Requirement: What is needed is an exact printout of all the data.

Supplied records:
>>>

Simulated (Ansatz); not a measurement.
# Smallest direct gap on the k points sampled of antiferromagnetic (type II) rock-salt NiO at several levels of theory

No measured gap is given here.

<<<

Written reply:
Simulated (Ansatz); not a measurement.
# Smallest direct gap on the k points sampled of antiferromagnetic (type II) rock-salt NiO at several levels of theory

No measured gap is given here.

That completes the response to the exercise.